▬▬▬▬▬▬
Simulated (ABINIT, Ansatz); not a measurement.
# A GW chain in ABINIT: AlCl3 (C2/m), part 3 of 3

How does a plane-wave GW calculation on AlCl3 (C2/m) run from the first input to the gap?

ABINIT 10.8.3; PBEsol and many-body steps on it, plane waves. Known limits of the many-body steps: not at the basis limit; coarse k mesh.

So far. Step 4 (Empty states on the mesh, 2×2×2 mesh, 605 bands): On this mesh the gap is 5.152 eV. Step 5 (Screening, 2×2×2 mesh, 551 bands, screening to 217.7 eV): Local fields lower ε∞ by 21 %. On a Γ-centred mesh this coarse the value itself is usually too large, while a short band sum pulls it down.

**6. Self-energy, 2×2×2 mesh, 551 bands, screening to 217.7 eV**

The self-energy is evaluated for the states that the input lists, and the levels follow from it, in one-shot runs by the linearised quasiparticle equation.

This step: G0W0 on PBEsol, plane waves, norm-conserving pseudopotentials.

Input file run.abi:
▬▬▬▬▬▬

### [ACTION ITEM]
Among the entries above, copy exactly only the lines starting with the one containing "# A GW chain" and going through the one containing "ABINIT 10.8.3; PBEsol", both ends included.

### [EXERCISE SOLUTION]
# A GW chain in ABINIT: AlCl3 (C2/m), part 3 of 3

How does a plane-wave GW calculation on AlCl3 (C2/m) run from the first input to the gap?

ABINIT 10.8.3; PBEsol and many-body steps on it, plane waves. Known limits of the many-body steps: not at the basis limit; coarse k mesh.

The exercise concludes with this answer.